- _Brief_
Give the records below again, exactly as they appear.

- _The data_
────────────────

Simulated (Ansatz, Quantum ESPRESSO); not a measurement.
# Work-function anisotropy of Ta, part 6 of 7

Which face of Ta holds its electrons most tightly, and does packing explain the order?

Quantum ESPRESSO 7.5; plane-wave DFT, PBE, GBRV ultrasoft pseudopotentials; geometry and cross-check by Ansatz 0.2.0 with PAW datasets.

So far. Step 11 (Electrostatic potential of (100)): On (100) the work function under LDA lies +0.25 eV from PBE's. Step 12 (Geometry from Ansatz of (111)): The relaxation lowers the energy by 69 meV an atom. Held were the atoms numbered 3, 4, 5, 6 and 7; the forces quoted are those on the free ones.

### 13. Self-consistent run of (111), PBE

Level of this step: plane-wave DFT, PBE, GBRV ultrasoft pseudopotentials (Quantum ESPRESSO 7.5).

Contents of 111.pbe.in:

────────────────

- _Exercise response_
Simulated (Ansatz, Quantum ESPRESSO); not a measurement.
# Work-function anisotropy of Ta, part 6 of 7

Which face of Ta holds its electrons most tightly, and does packing explain the order?

Quantum ESPRESSO 7.5; plane-wave DFT, PBE, GBRV ultrasoft pseudopotentials; geometry and cross-check by Ansatz 0.2.0 with PAW datasets.

So far. Step 11 (Electrostatic potential of (100)): On (100) the work function under LDA lies +0.25 eV from PBE's. Step 12 (Geometry from Ansatz of (111)): The relaxation lowers the energy by 69 meV an atom. Held were the atoms numbered 3, 4, 5, 6 and 7; the forces quoted are those on the free ones.

### 13. Self-consistent run of (111), PBE

Level of this step: plane-wave DFT, PBE, GBRV ultrasoft pseudopotentials (Quantum ESPRESSO 7.5).

Contents of 111.pbe.in:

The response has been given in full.